▶ [ACTIVITY]:
Please give the data again in full, precisely as it is written.

▶ [INPUT DATA]:
····················

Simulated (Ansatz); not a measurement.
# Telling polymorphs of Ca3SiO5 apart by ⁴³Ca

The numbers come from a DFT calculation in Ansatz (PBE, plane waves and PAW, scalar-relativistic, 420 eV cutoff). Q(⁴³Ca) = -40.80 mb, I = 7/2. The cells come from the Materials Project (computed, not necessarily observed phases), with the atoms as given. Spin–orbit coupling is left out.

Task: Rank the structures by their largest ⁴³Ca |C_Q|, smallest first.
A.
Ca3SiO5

····················

▶ [RESULT]:
Simulated (Ansatz); not a measurement.
# Telling polymorphs of Ca3SiO5 apart by ⁴³Ca

The numbers come from a DFT calculation in Ansatz (PBE, plane waves and PAW, scalar-relativistic, 420 eV cutoff). Q(⁴³Ca) = -40.80 mb, I = 7/2. The cells come from the Materials Project (computed, not necessarily observed phases), with the atoms as given. Spin–orbit coupling is left out.

Task: Rank the structures by their largest ⁴³Ca |C_Q|, smallest first.
A.
Ca3SiO5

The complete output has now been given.